◆ ◆ ◆ ◆ ◆ ◆ ◆

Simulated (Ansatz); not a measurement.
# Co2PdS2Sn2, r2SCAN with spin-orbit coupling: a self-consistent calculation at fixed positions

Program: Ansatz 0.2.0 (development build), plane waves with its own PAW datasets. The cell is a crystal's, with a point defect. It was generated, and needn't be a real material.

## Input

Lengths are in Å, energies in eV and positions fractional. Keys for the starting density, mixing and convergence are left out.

◆ ◆ ◆ ◆ ◆ ◆ ◆

* [BRIEF]:
The full listing above should be reproduced exactly.

* [TASK RESULT]:
Simulated (Ansatz); not a measurement.
# Co2PdS2Sn2, r2SCAN with spin-orbit coupling: a self-consistent calculation at fixed positions

Program: Ansatz 0.2.0 (development build), plane waves with its own PAW datasets. The cell is a crystal's, with a point defect. It was generated, and needn't be a real material.

## Input

Lengths are in Å, energies in eV and positions fractional. Keys for the starting density, mixing and convergence are left out.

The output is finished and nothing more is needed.